§ ACTIVITY
Quote, with no changes, the lines that run from the top of the material to the line with "and most positive?", both included.

-*-

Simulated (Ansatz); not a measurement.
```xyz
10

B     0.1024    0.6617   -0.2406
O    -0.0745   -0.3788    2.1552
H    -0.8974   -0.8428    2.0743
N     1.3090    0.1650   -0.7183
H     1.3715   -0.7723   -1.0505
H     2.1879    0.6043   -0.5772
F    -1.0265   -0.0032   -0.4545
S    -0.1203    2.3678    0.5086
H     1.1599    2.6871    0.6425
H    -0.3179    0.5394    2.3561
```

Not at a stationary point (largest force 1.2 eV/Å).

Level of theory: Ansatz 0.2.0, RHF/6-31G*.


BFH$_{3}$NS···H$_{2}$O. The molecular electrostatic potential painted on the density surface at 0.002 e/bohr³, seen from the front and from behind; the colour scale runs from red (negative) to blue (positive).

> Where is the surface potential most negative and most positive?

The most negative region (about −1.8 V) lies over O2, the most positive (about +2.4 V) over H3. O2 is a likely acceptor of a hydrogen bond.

-*-

§ ANSWER SPACE
Simulated (Ansatz); not a measurement.
```xyz
10

B     0.1024    0.6617   -0.2406
O    -0.0745   -0.3788    2.1552
H    -0.8974   -0.8428    2.0743
N     1.3090    0.1650   -0.7183
H     1.3715   -0.7723   -1.0505
H     2.1879    0.6043   -0.5772
F    -1.0265   -0.0032   -0.4545
S    -0.1203    2.3678    0.5086
H     1.1599    2.6871    0.6425
H    -0.3179    0.5394    2.3561
```

Not at a stationary point (largest force 1.2 eV/Å).

Level of theory: Ansatz 0.2.0, RHF/6-31G*.


BFH$_{3}$NS···H$_{2}$O. The molecular electrostatic potential painted on the density surface at 0.002 e/bohr³, seen from the front and from behind; the colour scale runs from red (negative) to blue (positive).

> Where is the surface potential most negative and most positive?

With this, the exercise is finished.